======== THE DATA ========

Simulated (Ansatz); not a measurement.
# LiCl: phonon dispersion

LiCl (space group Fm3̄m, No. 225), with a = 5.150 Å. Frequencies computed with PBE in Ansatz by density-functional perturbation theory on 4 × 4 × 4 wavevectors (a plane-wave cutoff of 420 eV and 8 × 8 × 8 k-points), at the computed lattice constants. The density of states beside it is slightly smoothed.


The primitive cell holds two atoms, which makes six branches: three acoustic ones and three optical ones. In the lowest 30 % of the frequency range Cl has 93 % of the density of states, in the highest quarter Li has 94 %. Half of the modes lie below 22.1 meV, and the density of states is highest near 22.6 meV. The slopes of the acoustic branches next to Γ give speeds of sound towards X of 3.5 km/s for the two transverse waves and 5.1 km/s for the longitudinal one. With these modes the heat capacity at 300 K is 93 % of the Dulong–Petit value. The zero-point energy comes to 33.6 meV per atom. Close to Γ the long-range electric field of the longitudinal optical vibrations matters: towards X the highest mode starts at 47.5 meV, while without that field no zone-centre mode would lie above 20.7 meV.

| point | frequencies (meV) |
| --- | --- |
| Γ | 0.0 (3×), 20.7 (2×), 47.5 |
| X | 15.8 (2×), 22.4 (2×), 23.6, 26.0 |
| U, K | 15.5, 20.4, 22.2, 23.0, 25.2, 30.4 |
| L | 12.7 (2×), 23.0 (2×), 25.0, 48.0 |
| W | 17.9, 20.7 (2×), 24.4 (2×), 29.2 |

========

● **WORK TASK**
Everything in the material above from the line that has "23.6, 26.0 |" through the line that has "25.0, 48.0 |" must be duplicated exactly, with no other lines given.

● **WRITTEN RESPONSE**
| X | 15.8 (2×), 22.4 (2×), 23.6, 26.0 |
| U, K | 15.5, 20.4, 22.2, 23.0, 25.2, 30.4 |
| L | 12.7 (2×), 23.0 (2×), 25.0, 48.0 |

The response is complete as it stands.